Content starts

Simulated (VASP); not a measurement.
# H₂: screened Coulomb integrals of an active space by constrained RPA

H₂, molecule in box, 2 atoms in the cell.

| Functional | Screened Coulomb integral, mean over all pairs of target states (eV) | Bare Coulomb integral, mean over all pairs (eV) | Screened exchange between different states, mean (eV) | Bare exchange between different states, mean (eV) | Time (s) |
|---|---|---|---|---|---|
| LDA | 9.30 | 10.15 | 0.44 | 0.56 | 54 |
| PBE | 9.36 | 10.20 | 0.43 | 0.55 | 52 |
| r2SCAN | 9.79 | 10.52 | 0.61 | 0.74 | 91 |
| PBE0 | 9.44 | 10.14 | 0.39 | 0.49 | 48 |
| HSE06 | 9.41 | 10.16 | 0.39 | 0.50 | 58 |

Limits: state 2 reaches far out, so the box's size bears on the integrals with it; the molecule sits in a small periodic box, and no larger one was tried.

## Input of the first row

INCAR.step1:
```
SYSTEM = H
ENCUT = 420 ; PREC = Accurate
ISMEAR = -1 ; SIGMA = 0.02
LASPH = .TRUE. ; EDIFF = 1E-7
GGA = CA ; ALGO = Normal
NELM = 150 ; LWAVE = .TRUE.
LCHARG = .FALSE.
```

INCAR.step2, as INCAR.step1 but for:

Content ends

#### Work instruction
The records above should be printed in full, exactly as they appear.

#### Task solution
Simulated (VASP); not a measurement.
# H₂: screened Coulomb integrals of an active space by constrained RPA

H₂, molecule in box, 2 atoms in the cell.

| Functional | Screened Coulomb integral, mean over all pairs of target states (eV) | Bare Coulomb integral, mean over all pairs (eV) | Screened exchange between different states, mean (eV) | Bare exchange between different states, mean (eV) | Time (s) |
|---|---|---|---|---|---|
| LDA | 9.30 | 10.15 | 0.44 | 0.56 | 54 |
| PBE | 9.36 | 10.20 | 0.43 | 0.55 | 52 |
| r2SCAN | 9.79 | 10.52 | 0.61 | 0.74 | 91 |
| PBE0 | 9.44 | 10.14 | 0.39 | 0.49 | 48 |
| HSE06 | 9.41 | 10.16 | 0.39 | 0.50 | 58 |

Limits: state 2 reaches far out, so the box's size bears on the integrals with it; the molecule sits in a small periodic box, and no larger one was tried.

## Input of the first row

INCAR.step1:
```
SYSTEM = H
ENCUT = 420 ; PREC = Accurate
ISMEAR = -1 ; SIGMA = 0.02
LASPH = .TRUE. ; EDIFF = 1E-7
GGA = CA ; ALGO = Normal
NELM = 150 ; LWAVE = .TRUE.
LCHARG = .FALSE.
```

INCAR.step2, as INCAR.step1 but for:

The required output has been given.